● **INFORMATION SHOWN**:
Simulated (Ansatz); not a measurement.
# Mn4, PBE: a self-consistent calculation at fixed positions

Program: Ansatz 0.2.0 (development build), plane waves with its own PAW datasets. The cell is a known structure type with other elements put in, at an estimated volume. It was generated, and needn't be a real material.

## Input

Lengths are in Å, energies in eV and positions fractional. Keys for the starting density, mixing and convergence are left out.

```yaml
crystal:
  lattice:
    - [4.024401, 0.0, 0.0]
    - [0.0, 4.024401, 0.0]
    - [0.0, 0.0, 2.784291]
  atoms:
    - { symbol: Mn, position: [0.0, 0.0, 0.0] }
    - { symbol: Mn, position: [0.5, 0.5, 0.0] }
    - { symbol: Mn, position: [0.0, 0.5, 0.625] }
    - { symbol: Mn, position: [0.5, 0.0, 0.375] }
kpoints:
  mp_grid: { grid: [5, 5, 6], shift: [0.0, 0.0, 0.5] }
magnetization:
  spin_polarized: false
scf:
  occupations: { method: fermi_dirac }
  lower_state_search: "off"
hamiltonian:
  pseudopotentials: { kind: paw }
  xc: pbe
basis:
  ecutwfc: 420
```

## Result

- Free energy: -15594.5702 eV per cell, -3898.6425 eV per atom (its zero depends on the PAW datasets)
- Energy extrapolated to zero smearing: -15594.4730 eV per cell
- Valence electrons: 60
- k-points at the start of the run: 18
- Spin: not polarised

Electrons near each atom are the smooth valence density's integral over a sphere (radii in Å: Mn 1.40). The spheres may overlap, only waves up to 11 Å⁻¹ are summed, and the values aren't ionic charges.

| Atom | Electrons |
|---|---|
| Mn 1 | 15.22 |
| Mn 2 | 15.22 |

● **ASSIGNED TASK**: The whole block of data above should be printed again verbatim.

● **TASK OUTPUT**:
Simulated (Ansatz); not a measurement.
# Mn4, PBE: a self-consistent calculation at fixed positions

Program: Ansatz 0.2.0 (development build), plane waves with its own PAW datasets. The cell is a known structure type with other elements put in, at an estimated volume. It was generated, and needn't be a real material.

## Input

Lengths are in Å, energies in eV and positions fractional. Keys for the starting density, mixing and convergence are left out.

```yaml
crystal:
  lattice:
    - [4.024401, 0.0, 0.0]
    - [0.0, 4.024401, 0.0]
    - [0.0, 0.0, 2.784291]
  atoms:
    - { symbol: Mn, position: [0.0, 0.0, 0.0] }
    - { symbol: Mn, position: [0.5, 0.5, 0.0] }
    - { symbol: Mn, position: [0.0, 0.5, 0.625] }
    - { symbol: Mn, position: [0.5, 0.0, 0.375] }
kpoints:
  mp_grid: { grid: [5, 5, 6], shift: [0.0, 0.0, 0.5] }
magnetization:
  spin_polarized: false
scf:
  occupations: { method: fermi_dirac }
  lower_state_search: "off"
hamiltonian:
  pseudopotentials: { kind: paw }
  xc: pbe
basis:
  ecutwfc: 420
```

## Result

- Free energy: -15594.5702 eV per cell, -3898.6425 eV per atom (its zero depends on the PAW datasets)
- Energy extrapolated to zero smearing: -15594.4730 eV per cell
- Valence electrons: 60
- k-points at the start of the run: 18
- Spin: not polarised

Electrons near each atom are the smooth valence density's integral over a sphere (radii in Å: Mn 1.40). The spheres may overlap, only waves up to 11 Å⁻¹ are summed, and the values aren't ionic charges.

| Atom | Electrons |
|---|---|
| Mn 1 | 15.22 |
| Mn 2 | 15.22 |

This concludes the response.